§ **ASSIGNED TASK**
Please take the entries below from the first line through the line containing "Computed with DFT" and repeat them exactly, leaving out everything after.

§ **DATA EXTRACTS**
☆ ☆ ☆ ☆ ☆ ☆ ☆

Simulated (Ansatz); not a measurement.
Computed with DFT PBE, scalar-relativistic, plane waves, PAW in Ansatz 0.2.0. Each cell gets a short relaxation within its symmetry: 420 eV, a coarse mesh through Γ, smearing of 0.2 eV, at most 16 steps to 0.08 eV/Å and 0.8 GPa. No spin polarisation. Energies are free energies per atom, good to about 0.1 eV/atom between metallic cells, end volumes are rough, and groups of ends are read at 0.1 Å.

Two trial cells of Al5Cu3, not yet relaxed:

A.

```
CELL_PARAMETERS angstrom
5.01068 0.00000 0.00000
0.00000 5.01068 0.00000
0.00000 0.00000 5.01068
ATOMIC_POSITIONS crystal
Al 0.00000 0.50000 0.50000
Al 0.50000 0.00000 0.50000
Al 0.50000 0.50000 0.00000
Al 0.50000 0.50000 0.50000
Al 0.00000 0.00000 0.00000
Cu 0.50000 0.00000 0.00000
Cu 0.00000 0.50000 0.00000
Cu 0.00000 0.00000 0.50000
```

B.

☆ ☆ ☆ ☆ ☆ ☆ ☆

§ **WRITTEN RESPONSE**
Simulated (Ansatz); not a measurement.
Computed with DFT PBE, scalar-relativistic, plane waves, PAW in Ansatz 0.2.0. Each cell gets a short relaxation within its symmetry: 420 eV, a coarse mesh through Γ, smearing of 0.2 eV, at most 16 steps to 0.08 eV/Å and 0.8 GPa. No spin polarisation. Energies are free energies per atom, good to about 0.1 eV/atom between metallic cells, end volumes are rough, and groups of ends are read at 0.1 Å.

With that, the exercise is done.